● ● ● ● ● ● ●

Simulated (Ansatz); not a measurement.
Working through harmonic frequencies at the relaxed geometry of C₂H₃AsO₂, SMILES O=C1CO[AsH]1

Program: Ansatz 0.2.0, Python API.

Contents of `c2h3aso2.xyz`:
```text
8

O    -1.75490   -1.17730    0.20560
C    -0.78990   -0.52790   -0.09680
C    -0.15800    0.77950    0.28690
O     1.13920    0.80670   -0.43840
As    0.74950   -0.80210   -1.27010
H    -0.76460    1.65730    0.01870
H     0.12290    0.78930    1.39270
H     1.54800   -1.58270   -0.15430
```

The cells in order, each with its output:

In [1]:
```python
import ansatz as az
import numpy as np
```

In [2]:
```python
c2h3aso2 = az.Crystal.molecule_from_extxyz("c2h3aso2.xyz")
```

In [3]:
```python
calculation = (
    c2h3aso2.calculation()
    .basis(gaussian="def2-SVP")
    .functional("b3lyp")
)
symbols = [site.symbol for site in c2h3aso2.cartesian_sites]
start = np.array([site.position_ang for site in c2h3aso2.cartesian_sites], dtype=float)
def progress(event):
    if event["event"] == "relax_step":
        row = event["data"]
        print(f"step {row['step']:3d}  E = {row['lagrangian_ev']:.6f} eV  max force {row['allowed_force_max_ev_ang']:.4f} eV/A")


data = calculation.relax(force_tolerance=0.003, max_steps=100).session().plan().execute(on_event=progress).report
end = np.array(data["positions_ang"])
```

● ● ● ● ● ● ●

Return all of the entries exactly as they were supplied.

▸ **Expected answer**:
Simulated (Ansatz); not a measurement.
Working through harmonic frequencies at the relaxed geometry of C₂H₃AsO₂, SMILES O=C1CO[AsH]1

Program: Ansatz 0.2.0, Python API.

Contents of `c2h3aso2.xyz`:
```text
8

O    -1.75490   -1.17730    0.20560
C    -0.78990   -0.52790   -0.09680
C    -0.15800    0.77950    0.28690
O     1.13920    0.80670   -0.43840
As    0.74950   -0.80210   -1.27010
H    -0.76460    1.65730    0.01870
H     0.12290    0.78930    1.39270
H     1.54800   -1.58270   -0.15430
```

The cells in order, each with its output:

In [1]:
```python
import ansatz as az
import numpy as np
```

In [2]:
```python
c2h3aso2 = az.Crystal.molecule_from_extxyz("c2h3aso2.xyz")
```

In [3]:
```python
calculation = (
    c2h3aso2.calculation()
    .basis(gaussian="def2-SVP")
    .functional("b3lyp")
)
symbols = [site.symbol for site in c2h3aso2.cartesian_sites]
start = np.array([site.position_ang for site in c2h3aso2.cartesian_sites], dtype=float)
def progress(event):
    if event["event"] == "relax_step":
        row = event["data"]
        print(f"step {row['step']:3d}  E = {row['lagrangian_ev']:.6f} eV  max force {row['allowed_force_max_ev_ang']:.4f} eV/A")


data = calculation.relax(force_tolerance=0.003, max_steps=100).session().plan().execute(on_event=progress).report
end = np.array(data["positions_ang"])
```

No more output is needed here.